- Work order -
Start with the first line of the material. Repeat each line exactly through the one that contains "A self-consistent single".

[Data to examine — start]
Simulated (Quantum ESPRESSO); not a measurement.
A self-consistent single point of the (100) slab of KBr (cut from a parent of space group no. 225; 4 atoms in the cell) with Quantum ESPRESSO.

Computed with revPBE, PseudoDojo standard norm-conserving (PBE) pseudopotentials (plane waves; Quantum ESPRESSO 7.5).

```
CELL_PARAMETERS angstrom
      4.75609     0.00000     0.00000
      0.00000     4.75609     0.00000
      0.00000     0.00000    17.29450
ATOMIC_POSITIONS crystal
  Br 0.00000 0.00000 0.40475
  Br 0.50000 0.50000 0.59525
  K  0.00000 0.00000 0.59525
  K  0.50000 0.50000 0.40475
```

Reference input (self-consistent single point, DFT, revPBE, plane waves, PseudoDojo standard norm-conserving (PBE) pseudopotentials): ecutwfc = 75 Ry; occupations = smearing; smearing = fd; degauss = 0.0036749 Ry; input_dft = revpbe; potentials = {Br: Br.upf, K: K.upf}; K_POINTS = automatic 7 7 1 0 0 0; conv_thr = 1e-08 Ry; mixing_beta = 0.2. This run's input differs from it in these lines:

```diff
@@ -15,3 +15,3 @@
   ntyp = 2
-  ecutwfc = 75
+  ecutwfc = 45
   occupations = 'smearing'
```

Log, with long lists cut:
[Data to examine — finish]

- Response area -
Simulated (Quantum ESPRESSO); not a measurement.
A self-consistent single point of the (100) slab of KBr (cut from a parent of space group no. 225; 4 atoms in the cell) with Quantum ESPRESSO.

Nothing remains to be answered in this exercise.